-- Assigned task --
From the first line onward, reproduce the records exactly; the final line to include is the one holding "All numbers are".

:: Data records

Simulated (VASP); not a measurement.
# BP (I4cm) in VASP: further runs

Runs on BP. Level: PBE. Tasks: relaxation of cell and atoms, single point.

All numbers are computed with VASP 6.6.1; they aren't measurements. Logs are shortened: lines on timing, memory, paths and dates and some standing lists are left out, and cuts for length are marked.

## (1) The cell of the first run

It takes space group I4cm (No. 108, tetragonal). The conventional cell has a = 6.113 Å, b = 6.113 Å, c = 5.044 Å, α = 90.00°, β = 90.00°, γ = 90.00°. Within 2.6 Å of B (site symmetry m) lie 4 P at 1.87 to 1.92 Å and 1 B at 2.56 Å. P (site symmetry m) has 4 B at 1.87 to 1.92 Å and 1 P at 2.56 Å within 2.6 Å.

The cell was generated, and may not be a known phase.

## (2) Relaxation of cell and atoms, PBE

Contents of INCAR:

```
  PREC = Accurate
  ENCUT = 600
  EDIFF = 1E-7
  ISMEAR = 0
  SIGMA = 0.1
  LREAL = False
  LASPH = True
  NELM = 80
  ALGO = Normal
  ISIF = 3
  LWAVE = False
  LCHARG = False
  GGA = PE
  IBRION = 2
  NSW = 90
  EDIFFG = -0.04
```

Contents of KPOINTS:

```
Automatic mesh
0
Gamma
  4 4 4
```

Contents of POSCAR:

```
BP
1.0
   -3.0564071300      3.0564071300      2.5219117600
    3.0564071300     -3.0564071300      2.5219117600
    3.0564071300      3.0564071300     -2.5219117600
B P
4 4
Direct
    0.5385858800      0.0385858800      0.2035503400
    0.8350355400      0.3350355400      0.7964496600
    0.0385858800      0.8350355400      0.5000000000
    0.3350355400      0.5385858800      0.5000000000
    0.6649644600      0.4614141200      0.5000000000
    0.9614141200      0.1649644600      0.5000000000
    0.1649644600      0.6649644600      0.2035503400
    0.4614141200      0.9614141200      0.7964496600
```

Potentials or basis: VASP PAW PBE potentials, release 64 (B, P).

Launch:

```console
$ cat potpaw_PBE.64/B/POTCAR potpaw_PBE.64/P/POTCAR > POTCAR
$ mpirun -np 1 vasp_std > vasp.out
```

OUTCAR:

::::

-- Response area --
Simulated (VASP); not a measurement.
# BP (I4cm) in VASP: further runs

Runs on BP. Level: PBE. Tasks: relaxation of cell and atoms, single point.

All numbers are computed with VASP 6.6.1; they aren't measurements. Logs are shortened: lines on timing, memory, paths and dates and some standing lists are left out, and cuts for length are marked.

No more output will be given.